* _Work item_
Which lines come from the start of the records through the line that holds "from 3.4 Å."? Write them out word for word.

=== Begin Enclosure ===

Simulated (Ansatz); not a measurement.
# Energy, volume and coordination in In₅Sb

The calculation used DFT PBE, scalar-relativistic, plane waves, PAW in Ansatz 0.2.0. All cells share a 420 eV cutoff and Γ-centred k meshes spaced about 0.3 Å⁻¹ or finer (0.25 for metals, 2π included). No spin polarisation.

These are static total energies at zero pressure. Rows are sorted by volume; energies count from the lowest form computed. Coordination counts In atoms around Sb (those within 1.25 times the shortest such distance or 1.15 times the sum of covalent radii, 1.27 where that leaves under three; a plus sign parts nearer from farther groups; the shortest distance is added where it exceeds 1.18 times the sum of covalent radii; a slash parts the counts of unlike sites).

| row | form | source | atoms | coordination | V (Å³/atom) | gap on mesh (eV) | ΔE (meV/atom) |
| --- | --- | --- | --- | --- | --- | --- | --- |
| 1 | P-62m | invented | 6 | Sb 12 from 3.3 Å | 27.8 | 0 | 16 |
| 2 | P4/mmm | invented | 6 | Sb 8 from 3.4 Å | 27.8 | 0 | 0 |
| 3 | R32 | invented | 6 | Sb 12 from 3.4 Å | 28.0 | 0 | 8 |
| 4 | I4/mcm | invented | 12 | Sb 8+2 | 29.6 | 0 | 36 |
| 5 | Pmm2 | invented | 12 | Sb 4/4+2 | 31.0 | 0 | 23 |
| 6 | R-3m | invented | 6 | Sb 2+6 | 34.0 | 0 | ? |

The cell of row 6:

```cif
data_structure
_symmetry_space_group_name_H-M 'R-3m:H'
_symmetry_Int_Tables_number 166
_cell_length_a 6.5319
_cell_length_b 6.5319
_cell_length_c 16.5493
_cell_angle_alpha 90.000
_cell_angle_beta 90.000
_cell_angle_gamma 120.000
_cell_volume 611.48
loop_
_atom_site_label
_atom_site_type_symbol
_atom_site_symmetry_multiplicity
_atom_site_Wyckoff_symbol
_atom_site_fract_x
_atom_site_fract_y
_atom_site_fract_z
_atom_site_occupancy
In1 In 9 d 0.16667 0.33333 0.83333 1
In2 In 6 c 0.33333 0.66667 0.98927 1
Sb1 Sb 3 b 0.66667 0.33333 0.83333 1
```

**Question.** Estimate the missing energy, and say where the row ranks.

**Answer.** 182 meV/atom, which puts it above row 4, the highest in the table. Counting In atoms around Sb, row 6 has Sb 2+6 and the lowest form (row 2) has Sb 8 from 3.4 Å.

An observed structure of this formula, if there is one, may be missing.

=== End Enclosure ===

* _Task solution_
Simulated (Ansatz); not a measurement.
# Energy, volume and coordination in In₅Sb

The calculation used DFT PBE, scalar-relativistic, plane waves, PAW in Ansatz 0.2.0. All cells share a 420 eV cutoff and Γ-centred k meshes spaced about 0.3 Å⁻¹ or finer (0.25 for metals, 2π included). No spin polarisation.

These are static total energies at zero pressure. Rows are sorted by volume; energies count from the lowest form computed. Coordination counts In atoms around Sb (those within 1.25 times the shortest such distance or 1.15 times the sum of covalent radii, 1.27 where that leaves under three; a plus sign parts nearer from farther groups; the shortest distance is added where it exceeds 1.18 times the sum of covalent radii; a slash parts the counts of unlike sites).

| row | form | source | atoms | coordination | V (Å³/atom) | gap on mesh (eV) | ΔE (meV/atom) |
| --- | --- | --- | --- | --- | --- | --- | --- |
| 1 | P-62m | invented | 6 | Sb 12 from 3.3 Å | 27.8 | 0 | 16 |
| 2 | P4/mmm | invented | 6 | Sb 8 from 3.4 Å | 27.8 | 0 | 0 |
| 3 | R32 | invented | 6 | Sb 12 from 3.4 Å | 28.0 | 0 | 8 |
| 4 | I4/mcm | invented | 12 | Sb 8+2 | 29.6 | 0 | 36 |
| 5 | Pmm2 | invented | 12 | Sb 4/4+2 | 31.0 | 0 | 23 |
| 6 | R-3m | invented | 6 | Sb 2+6 | 34.0 | 0 | ? |

The cell of row 6:

```cif
data_structure
_symmetry_space_group_name_H-M 'R-3m:H'
_symmetry_Int_Tables_number 166
_cell_length_a 6.5319
_cell_length_b 6.5319
_cell_length_c 16.5493
_cell_angle_alpha 90.000
_cell_angle_beta 90.000
_cell_angle_gamma 120.000
_cell_volume 611.48
loop_
_atom_site_label
_atom_site_type_symbol
_atom_site_symmetry_multiplicity
_atom_site_Wyckoff_symbol
_atom_site_fract_x
_atom_site_fract_y
_atom_site_fract_z
_atom_site_occupancy
In1 In 9 d 0.16667 0.33333 0.83333 1
In2 In 6 c 0.33333 0.66667 0.98927 1
Sb1 Sb 3 b 0.66667 0.33333 0.83333 1
```

**Question.** Estimate the missing energy, and say where the row ranks.

**Answer.** 182 meV/atom, which puts it above row 4, the highest in the table. Counting In atoms around Sb, row 6 has Sb 2+6 and the lowest form (row 2) has Sb 8 from 3.4 Å.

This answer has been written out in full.